** Opening Given entries block **

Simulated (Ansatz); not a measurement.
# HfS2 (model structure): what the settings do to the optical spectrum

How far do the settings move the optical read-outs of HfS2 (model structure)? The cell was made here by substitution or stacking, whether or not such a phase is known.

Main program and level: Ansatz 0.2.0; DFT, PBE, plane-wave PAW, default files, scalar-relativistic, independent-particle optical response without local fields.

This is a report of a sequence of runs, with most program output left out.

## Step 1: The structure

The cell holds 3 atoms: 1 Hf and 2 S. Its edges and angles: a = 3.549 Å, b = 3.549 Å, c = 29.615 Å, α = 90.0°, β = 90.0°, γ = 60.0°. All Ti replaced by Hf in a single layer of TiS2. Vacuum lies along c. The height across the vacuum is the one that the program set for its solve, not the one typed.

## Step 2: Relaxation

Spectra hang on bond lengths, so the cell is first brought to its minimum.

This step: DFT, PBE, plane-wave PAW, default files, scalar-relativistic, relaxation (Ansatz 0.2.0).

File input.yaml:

** Closing Given entries block **

Work request: Please copy the lines in the records above between the one holding "# HfS2 (model" and the one holding "This step: DFT, PBE, plane-wave", inclusive, exactly and with no other line.

Task output:
# HfS2 (model structure): what the settings do to the optical spectrum

How far do the settings move the optical read-outs of HfS2 (model structure)? The cell was made here by substitution or stacking, whether or not such a phase is known.

Main program and level: Ansatz 0.2.0; DFT, PBE, plane-wave PAW, default files, scalar-relativistic, independent-particle optical response without local fields.

This is a report of a sequence of runs, with most program output left out.

## Step 1: The structure

The cell holds 3 atoms: 1 Hf and 2 S. Its edges and angles: a = 3.549 Å, b = 3.549 Å, c = 29.615 Å, α = 90.0°, β = 90.0°, γ = 60.0°. All Ti replaced by Hf in a single layer of TiS2. Vacuum lies along c. The height across the vacuum is the one that the program set for its solve, not the one typed.

## Step 2: Relaxation

Spectra hang on bond lengths, so the cell is first brought to its minimum.

This step: DFT, PBE, plane-wave PAW, default files, scalar-relativistic, relaxation (Ansatz 0.2.0).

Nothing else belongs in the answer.